Action item> Reproduce precisely the lines between the start of the data below and the line with "AlAu in the", both included.

BEGIN Entries provided
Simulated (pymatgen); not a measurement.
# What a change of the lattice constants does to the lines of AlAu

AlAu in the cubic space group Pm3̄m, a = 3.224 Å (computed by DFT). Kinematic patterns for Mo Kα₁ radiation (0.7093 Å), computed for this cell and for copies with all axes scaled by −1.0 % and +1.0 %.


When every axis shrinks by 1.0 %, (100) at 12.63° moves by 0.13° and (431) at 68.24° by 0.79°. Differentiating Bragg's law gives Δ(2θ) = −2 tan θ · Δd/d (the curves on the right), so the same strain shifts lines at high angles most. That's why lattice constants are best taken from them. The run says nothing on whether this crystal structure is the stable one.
END Entries provided

Problem solution>
Simulated (pymatgen); not a measurement.
# What a change of the lattice constants does to the lines of AlAu

AlAu in the cubic space group Pm3̄m, a = 3.224 Å (computed by DFT). Kinematic patterns for Mo Kα₁ radiation (0.7093 Å), computed for this cell and for copies with all axes scaled by −1.0 % and +1.0 %.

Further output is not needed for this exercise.